When you print the records, keep every line identical to the original.

-----
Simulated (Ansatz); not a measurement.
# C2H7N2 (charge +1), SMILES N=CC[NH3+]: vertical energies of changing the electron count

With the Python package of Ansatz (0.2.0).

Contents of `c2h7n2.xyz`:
-----

• _Written solution_
Simulated (Ansatz); not a measurement.
# C2H7N2 (charge +1), SMILES N=CC[NH3+]: vertical energies of changing the electron count

With the Python package of Ansatz (0.2.0).

Contents of `c2h7n2.xyz`:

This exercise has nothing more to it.